◆ **WORK INSTRUCTION**:
The line that contains "0.8070 | 0.6689 |" marks the end: retype the data below exactly from its first line through that line.

....

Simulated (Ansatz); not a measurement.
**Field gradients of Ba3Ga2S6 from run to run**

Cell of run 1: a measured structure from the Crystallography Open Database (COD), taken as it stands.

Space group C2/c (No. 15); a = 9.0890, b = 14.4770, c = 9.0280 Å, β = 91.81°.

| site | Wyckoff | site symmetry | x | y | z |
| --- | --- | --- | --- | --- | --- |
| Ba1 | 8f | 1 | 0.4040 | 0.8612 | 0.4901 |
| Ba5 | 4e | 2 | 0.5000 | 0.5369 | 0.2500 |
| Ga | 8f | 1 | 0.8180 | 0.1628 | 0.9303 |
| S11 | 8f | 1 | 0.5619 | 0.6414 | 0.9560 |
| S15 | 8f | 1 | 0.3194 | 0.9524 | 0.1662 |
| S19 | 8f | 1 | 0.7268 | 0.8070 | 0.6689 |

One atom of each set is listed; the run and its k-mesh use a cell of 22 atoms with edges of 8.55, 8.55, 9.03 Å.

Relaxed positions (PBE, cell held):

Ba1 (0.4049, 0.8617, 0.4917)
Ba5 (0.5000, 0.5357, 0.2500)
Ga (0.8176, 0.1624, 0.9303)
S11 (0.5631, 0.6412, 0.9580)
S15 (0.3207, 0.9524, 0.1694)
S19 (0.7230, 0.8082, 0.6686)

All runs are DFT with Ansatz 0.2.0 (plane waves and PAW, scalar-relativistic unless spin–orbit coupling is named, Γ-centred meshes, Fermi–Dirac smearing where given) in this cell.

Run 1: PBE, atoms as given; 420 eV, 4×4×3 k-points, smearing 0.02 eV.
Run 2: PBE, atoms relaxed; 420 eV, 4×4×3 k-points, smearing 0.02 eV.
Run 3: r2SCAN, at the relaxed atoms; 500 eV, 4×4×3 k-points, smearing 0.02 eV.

....

◆ **ANSWER SPACE**:
Simulated (Ansatz); not a measurement.
**Field gradients of Ba3Ga2S6 from run to run**

Cell of run 1: a measured structure from the Crystallography Open Database (COD), taken as it stands.

Space group C2/c (No. 15); a = 9.0890, b = 14.4770, c = 9.0280 Å, β = 91.81°.

| site | Wyckoff | site symmetry | x | y | z |
| --- | --- | --- | --- | --- | --- |
| Ba1 | 8f | 1 | 0.4040 | 0.8612 | 0.4901 |
| Ba5 | 4e | 2 | 0.5000 | 0.5369 | 0.2500 |
| Ga | 8f | 1 | 0.8180 | 0.1628 | 0.9303 |
| S11 | 8f | 1 | 0.5619 | 0.6414 | 0.9560 |
| S15 | 8f | 1 | 0.3194 | 0.9524 | 0.1662 |
| S19 | 8f | 1 | 0.7268 | 0.8070 | 0.6689 |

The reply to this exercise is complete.